** ACTION ITEM **
Set down exactly the lines in the records below that run from the line with "Two geometries of" to the line with "Which of the two is the end point?", inclusive, and nothing more.

** RECORD SET **
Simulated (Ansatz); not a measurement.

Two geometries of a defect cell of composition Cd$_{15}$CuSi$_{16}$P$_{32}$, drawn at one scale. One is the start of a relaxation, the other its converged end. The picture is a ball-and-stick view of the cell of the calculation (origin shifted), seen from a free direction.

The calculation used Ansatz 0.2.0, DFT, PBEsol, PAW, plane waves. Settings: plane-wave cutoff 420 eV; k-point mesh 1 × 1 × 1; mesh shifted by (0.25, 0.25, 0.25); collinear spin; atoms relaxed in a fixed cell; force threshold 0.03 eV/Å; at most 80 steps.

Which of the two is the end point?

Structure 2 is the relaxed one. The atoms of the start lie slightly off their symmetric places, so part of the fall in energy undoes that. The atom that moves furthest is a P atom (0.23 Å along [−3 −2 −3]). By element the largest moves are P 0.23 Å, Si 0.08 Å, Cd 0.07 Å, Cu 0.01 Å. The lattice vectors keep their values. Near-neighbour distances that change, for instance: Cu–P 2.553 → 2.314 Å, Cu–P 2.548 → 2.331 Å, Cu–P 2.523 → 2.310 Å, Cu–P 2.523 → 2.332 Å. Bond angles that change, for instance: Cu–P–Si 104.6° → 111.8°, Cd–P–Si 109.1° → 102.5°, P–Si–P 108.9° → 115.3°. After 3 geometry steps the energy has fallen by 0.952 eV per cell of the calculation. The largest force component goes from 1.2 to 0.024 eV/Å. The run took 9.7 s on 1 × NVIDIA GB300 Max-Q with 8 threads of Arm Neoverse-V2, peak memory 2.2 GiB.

** WRITTEN REPLY **
Two geometries of a defect cell of composition Cd$_{15}$CuSi$_{16}$P$_{32}$, drawn at one scale. One is the start of a relaxation, the other its converged end. The picture is a ball-and-stick view of the cell of the calculation (origin shifted), seen from a free direction.

The calculation used Ansatz 0.2.0, DFT, PBEsol, PAW, plane waves. Settings: plane-wave cutoff 420 eV; k-point mesh 1 × 1 × 1; mesh shifted by (0.25, 0.25, 0.25); collinear spin; atoms relaxed in a fixed cell; force threshold 0.03 eV/Å; at most 80 steps.

Which of the two is the end point?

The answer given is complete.